◆ **Work instruction**
In your answer, transcribe all of the data exactly.

(Beginning of Information provided)
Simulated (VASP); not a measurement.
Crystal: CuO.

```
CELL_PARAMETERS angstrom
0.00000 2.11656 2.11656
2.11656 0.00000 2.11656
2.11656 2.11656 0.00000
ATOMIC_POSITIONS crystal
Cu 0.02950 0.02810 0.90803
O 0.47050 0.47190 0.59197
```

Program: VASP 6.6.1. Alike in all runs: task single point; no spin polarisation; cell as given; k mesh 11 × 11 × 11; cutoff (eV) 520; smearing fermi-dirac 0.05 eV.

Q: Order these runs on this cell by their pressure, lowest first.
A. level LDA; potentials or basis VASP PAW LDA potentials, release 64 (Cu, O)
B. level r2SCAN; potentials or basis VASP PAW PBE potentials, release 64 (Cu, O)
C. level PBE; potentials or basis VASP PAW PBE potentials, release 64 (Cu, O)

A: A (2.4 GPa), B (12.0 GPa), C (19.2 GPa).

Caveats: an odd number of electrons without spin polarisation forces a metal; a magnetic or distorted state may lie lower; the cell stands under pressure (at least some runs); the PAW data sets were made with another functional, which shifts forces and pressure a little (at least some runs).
(End of Information provided)

◆ **Written answer**
Simulated (VASP); not a measurement.
Crystal: CuO.

```
CELL_PARAMETERS angstrom
0.00000 2.11656 2.11656
2.11656 0.00000 2.11656
2.11656 2.11656 0.00000
ATOMIC_POSITIONS crystal
Cu 0.02950 0.02810 0.90803
O 0.47050 0.47190 0.59197
```

Program: VASP 6.6.1. Alike in all runs: task single point; no spin polarisation; cell as given; k mesh 11 × 11 × 11; cutoff (eV) 520; smearing fermi-dirac 0.05 eV.

Q: Order these runs on this cell by their pressure, lowest first.
A. level LDA; potentials or basis VASP PAW LDA potentials, release 64 (Cu, O)
B. level r2SCAN; potentials or basis VASP PAW PBE potentials, release 64 (Cu, O)
C. level PBE; potentials or basis VASP PAW PBE potentials, release 64 (Cu, O)

A: A (2.4 GPa), B (12.0 GPa), C (19.2 GPa).

Caveats: an odd number of electrons without spin polarisation forces a metal; a magnetic or distorted state may lie lower; the cell stands under pressure (at least some runs); the PAW data sets were made with another functional, which shifts forces and pressure a little (at least some runs).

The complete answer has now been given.